▶ [Information shown]:
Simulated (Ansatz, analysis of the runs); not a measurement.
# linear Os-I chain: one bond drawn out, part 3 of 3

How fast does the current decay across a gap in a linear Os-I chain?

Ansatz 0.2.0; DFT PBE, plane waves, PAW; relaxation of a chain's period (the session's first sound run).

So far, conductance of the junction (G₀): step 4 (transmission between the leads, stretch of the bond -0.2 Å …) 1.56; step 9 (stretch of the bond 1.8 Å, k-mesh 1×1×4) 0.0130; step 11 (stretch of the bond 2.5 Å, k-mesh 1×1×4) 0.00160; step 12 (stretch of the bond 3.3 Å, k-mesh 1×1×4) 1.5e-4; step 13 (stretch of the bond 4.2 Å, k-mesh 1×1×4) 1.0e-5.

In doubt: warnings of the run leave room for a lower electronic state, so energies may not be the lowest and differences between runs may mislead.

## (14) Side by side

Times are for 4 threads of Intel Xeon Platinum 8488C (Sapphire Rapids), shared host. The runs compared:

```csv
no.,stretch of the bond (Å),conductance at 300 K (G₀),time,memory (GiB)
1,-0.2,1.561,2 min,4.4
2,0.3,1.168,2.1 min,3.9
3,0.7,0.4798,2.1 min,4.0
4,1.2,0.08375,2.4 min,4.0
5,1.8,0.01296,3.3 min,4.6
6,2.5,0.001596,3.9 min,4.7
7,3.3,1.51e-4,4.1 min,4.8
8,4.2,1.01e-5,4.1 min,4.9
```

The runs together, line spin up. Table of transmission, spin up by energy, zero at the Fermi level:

▶ [Work order]: In the data above, start at the line that has "# linear Os-I", stop after the line that has "Ansatz 0.2.0; DFT", and print every line in between exactly as it stands.

▶ [Written answer]:
# linear Os-I chain: one bond drawn out, part 3 of 3

How fast does the current decay across a gap in a linear Os-I chain?

Ansatz 0.2.0; DFT PBE, plane waves, PAW; relaxation of a chain's period (the session's first sound run).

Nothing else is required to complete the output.